Work task:
As the lines appear below, please set them down exactly, starting at the first and finishing with the one containing "One neutral defect".

Supplied material:
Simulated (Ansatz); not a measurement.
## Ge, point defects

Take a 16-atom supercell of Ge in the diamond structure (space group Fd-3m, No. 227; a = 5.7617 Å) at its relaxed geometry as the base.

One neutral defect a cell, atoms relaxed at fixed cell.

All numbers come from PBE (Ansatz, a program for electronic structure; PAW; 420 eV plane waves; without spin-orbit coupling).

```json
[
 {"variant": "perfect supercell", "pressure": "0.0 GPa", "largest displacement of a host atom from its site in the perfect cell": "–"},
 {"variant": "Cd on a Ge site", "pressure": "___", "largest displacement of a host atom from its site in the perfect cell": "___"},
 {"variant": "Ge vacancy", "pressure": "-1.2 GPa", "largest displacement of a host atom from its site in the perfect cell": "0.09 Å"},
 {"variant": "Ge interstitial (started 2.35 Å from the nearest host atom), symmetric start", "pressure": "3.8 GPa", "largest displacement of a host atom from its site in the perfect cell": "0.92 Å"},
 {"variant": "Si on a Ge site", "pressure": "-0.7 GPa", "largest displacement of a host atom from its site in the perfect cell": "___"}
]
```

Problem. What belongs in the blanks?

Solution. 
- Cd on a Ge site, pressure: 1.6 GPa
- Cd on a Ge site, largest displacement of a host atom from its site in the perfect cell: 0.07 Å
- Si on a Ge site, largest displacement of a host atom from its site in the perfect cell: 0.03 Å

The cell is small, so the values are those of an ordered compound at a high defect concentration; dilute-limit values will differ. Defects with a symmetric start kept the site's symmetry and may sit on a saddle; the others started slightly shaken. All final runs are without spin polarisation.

Result:
Simulated (Ansatz); not a measurement.
## Ge, point defects

Take a 16-atom supercell of Ge in the diamond structure (space group Fd-3m, No. 227; a = 5.7617 Å) at its relaxed geometry as the base.

One neutral defect a cell, atoms relaxed at fixed cell.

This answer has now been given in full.